-------- SOURCE DATA

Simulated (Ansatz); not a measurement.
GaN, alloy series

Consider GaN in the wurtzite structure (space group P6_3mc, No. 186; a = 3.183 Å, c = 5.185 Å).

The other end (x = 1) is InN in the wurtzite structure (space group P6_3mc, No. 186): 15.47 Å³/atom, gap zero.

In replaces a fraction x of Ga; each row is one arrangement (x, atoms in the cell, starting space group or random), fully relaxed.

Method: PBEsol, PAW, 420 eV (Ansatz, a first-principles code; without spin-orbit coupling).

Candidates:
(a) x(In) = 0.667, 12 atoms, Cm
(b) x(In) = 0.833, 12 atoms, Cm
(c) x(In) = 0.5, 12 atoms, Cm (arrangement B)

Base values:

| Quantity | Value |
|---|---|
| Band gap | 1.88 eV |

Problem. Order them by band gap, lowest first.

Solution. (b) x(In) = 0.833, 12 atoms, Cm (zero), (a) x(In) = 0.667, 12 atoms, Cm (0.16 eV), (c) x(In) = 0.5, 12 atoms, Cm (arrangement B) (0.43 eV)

----------------

**ACTIVITY**
The whole listing above is to be copied exactly.

**RESPONSE BOX**
Simulated (Ansatz); not a measurement.
GaN, alloy series

Consider GaN in the wurtzite structure (space group P6_3mc, No. 186; a = 3.183 Å, c = 5.185 Å).

The other end (x = 1) is InN in the wurtzite structure (space group P6_3mc, No. 186): 15.47 Å³/atom, gap zero.

In replaces a fraction x of Ga; each row is one arrangement (x, atoms in the cell, starting space group or random), fully relaxed.

Method: PBEsol, PAW, 420 eV (Ansatz, a first-principles code; without spin-orbit coupling).

Candidates:
(a) x(In) = 0.667, 12 atoms, Cm
(b) x(In) = 0.833, 12 atoms, Cm
(c) x(In) = 0.5, 12 atoms, Cm (arrangement B)

Base values:

| Quantity | Value |
|---|---|
| Band gap | 1.88 eV |

Problem. Order them by band gap, lowest first.

Solution. (b) x(In) = 0.833, 12 atoms, Cm (zero), (a) x(In) = 0.667, 12 atoms, Cm (0.16 eV), (c) x(In) = 0.5, 12 atoms, Cm (arrangement B) (0.43 eV)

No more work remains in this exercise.